▶ **WORK INSTRUCTION**
A verbatim reproduction of the lines below, from the line containing "- Energy extrapolated" through the line containing "15 | 4.56 |", both ends included, is the whole required output.

- Opening Delimiter -

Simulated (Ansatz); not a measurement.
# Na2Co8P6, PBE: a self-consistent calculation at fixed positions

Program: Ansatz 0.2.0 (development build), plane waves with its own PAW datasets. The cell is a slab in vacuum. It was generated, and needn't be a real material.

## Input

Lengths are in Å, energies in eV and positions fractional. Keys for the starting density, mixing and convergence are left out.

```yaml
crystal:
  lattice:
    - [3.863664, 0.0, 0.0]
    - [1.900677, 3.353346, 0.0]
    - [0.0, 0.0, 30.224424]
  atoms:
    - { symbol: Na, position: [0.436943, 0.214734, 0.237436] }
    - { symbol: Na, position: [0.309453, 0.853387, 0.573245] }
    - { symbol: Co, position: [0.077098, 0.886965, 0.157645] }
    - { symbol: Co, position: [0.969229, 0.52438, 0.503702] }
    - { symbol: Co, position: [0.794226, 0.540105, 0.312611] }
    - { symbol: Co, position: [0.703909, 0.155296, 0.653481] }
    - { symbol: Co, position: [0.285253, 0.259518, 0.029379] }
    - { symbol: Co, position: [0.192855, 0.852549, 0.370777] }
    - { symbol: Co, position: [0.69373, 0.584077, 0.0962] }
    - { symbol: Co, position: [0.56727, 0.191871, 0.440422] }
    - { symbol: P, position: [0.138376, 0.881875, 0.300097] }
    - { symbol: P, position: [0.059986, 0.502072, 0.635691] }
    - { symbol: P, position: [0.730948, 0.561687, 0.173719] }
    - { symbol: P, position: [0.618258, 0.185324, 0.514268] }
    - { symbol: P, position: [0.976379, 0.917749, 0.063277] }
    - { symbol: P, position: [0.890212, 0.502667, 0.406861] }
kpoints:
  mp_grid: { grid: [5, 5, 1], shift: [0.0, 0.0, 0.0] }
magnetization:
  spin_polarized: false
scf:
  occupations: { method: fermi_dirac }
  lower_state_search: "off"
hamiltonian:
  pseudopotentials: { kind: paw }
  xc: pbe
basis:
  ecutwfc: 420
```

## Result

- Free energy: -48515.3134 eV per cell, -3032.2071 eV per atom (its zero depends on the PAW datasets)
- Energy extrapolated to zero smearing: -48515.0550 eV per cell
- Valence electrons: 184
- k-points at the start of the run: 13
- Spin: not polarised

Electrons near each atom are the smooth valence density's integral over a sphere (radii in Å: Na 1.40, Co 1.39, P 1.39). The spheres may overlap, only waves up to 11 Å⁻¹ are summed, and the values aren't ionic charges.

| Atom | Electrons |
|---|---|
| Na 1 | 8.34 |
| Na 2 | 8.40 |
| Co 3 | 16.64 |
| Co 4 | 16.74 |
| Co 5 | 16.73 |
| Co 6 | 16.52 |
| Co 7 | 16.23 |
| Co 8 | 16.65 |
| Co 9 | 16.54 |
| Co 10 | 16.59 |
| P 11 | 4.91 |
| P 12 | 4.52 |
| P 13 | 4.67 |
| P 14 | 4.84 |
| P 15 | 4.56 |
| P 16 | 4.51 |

- Closing Delimiter -

▶ **YOUR SOLUTION**
- Energy extrapolated to zero smearing: -48515.0550 eV per cell
- Valence electrons: 184
- k-points at the start of the run: 13
- Spin: not polarised

Electrons near each atom are the smooth valence density's integral over a sphere (radii in Å: Na 1.40, Co 1.39, P 1.39). The spheres may overlap, only waves up to 11 Å⁻¹ are summed, and the values aren't ionic charges.

| Atom | Electrons |
|---|---|
| Na 1 | 8.34 |
| Na 2 | 8.40 |
| Co 3 | 16.64 |
| Co 4 | 16.74 |
| Co 5 | 16.73 |
| Co 6 | 16.52 |
| Co 7 | 16.23 |
| Co 8 | 16.65 |
| Co 9 | 16.54 |
| Co 10 | 16.59 |
| P 11 | 4.91 |
| P 12 | 4.52 |
| P 13 | 4.67 |
| P 14 | 4.84 |
| P 15 | 4.56 |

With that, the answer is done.